# Requirement
Please set down exactly the lines of the listing below from the line containing "-90.1 | +0.2 | 43 s |" through the line containing "-9.0 | 52 s |", both lines included, leaving out all other lines.

------ Record extracts

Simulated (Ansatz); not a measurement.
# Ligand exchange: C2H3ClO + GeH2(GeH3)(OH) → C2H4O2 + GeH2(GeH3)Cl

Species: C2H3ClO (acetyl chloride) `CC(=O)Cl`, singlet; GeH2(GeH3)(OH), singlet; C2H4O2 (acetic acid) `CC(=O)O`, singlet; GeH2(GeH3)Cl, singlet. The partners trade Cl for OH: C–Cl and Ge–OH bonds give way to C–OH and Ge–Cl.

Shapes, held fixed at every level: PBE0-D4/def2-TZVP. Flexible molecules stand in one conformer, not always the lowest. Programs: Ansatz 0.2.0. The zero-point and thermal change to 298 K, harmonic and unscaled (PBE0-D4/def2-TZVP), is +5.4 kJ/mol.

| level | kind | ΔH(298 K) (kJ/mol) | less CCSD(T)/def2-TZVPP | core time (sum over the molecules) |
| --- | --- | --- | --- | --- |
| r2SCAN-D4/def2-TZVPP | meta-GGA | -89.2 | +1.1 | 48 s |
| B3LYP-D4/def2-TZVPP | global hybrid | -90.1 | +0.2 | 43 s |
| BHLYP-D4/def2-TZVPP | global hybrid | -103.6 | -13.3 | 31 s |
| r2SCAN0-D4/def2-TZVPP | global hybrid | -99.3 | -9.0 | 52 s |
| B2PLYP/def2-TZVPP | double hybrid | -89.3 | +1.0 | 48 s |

------------

# Result
| B3LYP-D4/def2-TZVPP | global hybrid | -90.1 | +0.2 | 43 s |
| BHLYP-D4/def2-TZVPP | global hybrid | -103.6 | -13.3 | 31 s |
| r2SCAN0-D4/def2-TZVPP | global hybrid | -99.3 | -9.0 | 52 s |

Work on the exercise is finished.